**Assignment**
Repeat, line for line, the entries below from the first line to the line containing "Wanted for AlN", counting both ends.

···

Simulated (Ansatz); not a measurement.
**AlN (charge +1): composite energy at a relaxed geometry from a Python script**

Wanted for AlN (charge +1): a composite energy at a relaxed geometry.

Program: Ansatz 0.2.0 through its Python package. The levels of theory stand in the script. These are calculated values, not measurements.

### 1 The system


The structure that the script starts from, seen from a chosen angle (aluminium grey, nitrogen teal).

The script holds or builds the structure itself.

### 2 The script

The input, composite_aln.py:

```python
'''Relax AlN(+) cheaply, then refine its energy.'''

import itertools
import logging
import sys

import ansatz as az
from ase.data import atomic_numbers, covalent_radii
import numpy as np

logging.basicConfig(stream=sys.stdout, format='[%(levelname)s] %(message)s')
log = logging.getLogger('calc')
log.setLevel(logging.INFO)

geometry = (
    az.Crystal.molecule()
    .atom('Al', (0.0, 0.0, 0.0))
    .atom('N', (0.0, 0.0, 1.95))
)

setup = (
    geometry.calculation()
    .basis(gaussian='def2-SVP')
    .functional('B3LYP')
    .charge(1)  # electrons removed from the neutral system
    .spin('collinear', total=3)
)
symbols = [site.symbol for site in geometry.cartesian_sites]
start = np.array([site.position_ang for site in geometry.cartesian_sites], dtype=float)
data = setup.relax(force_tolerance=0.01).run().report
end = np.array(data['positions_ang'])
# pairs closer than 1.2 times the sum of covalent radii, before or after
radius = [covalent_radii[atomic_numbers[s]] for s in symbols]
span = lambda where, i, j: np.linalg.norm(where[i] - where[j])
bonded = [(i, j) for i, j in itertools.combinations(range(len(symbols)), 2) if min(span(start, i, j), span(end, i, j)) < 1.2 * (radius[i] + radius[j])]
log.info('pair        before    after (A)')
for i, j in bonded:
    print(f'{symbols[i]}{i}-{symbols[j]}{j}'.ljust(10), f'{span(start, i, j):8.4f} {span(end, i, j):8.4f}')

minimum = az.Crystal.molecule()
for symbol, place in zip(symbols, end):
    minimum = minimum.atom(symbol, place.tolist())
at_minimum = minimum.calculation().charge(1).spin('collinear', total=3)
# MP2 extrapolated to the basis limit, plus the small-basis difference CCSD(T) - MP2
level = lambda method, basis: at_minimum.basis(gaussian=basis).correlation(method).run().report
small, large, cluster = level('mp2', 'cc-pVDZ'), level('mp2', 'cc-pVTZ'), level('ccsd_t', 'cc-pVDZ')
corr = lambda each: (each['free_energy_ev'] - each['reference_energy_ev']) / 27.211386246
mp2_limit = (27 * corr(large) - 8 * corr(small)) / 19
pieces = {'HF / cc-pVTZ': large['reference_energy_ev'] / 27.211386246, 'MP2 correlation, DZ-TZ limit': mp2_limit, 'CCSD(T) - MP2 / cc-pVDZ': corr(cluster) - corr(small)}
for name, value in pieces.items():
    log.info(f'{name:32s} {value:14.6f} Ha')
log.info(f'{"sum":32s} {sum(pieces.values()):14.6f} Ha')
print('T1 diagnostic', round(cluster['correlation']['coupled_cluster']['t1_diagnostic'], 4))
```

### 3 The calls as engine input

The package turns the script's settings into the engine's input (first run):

···

**Task response**
Simulated (Ansatz); not a measurement.
**AlN (charge +1): composite energy at a relaxed geometry from a Python script**

Wanted for AlN (charge +1): a composite energy at a relaxed geometry.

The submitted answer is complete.